A faithful transcription of the entries below is required.

Top of Supplied entries

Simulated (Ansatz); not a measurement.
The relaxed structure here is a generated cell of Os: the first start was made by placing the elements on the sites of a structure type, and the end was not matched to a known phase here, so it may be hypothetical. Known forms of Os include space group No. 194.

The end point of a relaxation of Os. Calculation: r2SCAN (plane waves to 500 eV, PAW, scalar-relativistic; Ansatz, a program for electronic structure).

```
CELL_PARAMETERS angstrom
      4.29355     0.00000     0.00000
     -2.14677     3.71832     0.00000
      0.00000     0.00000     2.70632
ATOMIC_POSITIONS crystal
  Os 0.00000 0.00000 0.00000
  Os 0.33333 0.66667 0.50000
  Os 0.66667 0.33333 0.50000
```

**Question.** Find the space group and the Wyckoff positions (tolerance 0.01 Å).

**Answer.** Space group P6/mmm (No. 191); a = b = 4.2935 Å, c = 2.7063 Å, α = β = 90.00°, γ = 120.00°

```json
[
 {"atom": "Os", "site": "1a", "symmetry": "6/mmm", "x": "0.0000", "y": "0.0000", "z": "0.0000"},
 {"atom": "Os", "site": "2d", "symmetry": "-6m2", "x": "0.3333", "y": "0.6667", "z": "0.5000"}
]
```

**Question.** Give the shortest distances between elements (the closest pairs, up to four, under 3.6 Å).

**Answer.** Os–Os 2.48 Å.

Bottom of Supplied entries

Written solution:
Simulated (Ansatz); not a measurement.
The relaxed structure here is a generated cell of Os: the first start was made by placing the elements on the sites of a structure type, and the end was not matched to a known phase here, so it may be hypothetical. Known forms of Os include space group No. 194.

The end point of a relaxation of Os. Calculation: r2SCAN (plane waves to 500 eV, PAW, scalar-relativistic; Ansatz, a program for electronic structure).

```
CELL_PARAMETERS angstrom
      4.29355     0.00000     0.00000
     -2.14677     3.71832     0.00000
      0.00000     0.00000     2.70632
ATOMIC_POSITIONS crystal
  Os 0.00000 0.00000 0.00000
  Os 0.33333 0.66667 0.50000
  Os 0.66667 0.33333 0.50000
```

**Question.** Find the space group and the Wyckoff positions (tolerance 0.01 Å).

**Answer.** Space group P6/mmm (No. 191); a = b = 4.2935 Å, c = 2.7063 Å, α = β = 90.00°, γ = 120.00°

```json
[
 {"atom": "Os", "site": "1a", "symmetry": "6/mmm", "x": "0.0000", "y": "0.0000", "z": "0.0000"},
 {"atom": "Os", "site": "2d", "symmetry": "-6m2", "x": "0.3333", "y": "0.6667", "z": "0.5000"}
]
```

**Question.** Give the shortest distances between elements (the closest pairs, up to four, under 3.6 Å).

**Answer.** Os–Os 2.48 Å.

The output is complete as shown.